## Task item
Write out every record below exactly as it appears.

-- Supplied records follows --

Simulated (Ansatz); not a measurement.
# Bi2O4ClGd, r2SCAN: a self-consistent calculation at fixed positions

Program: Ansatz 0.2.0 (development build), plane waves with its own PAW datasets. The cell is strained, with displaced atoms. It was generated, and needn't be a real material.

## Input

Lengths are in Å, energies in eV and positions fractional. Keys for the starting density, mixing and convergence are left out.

-- Supplied records concluded --

## Answer box
Simulated (Ansatz); not a measurement.
# Bi2O4ClGd, r2SCAN: a self-consistent calculation at fixed positions

Program: Ansatz 0.2.0 (development build), plane waves with its own PAW datasets. The cell is strained, with displaced atoms. It was generated, and needn't be a real material.

## Input

Lengths are in Å, energies in eV and positions fractional. Keys for the starting density, mixing and convergence are left out.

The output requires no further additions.